Once the data has been read, return all of it precisely as written.

=-=-=-=-=

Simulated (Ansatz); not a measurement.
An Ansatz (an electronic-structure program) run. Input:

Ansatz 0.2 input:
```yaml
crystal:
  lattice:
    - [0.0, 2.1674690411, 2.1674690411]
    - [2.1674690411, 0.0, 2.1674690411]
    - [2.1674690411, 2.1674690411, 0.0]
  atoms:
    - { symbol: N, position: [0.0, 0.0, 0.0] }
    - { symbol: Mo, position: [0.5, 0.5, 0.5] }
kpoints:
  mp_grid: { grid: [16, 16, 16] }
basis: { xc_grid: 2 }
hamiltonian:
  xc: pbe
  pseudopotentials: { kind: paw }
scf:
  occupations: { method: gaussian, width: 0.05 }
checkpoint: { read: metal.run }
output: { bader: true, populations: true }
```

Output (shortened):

=-=-=-=-=

- Task answer -
Simulated (Ansatz); not a measurement.
An Ansatz (an electronic-structure program) run. Input:

Ansatz 0.2 input:
```yaml
crystal:
  lattice:
    - [0.0, 2.1674690411, 2.1674690411]
    - [2.1674690411, 0.0, 2.1674690411]
    - [2.1674690411, 2.1674690411, 0.0]
  atoms:
    - { symbol: N, position: [0.0, 0.0, 0.0] }
    - { symbol: Mo, position: [0.5, 0.5, 0.5] }
kpoints:
  mp_grid: { grid: [16, 16, 16] }
basis: { xc_grid: 2 }
hamiltonian:
  xc: pbe
  pseudopotentials: { kind: paw }
scf:
  occupations: { method: gaussian, width: 0.05 }
checkpoint: { read: metal.run }
output: { bader: true, populations: true }
```

Output (shortened):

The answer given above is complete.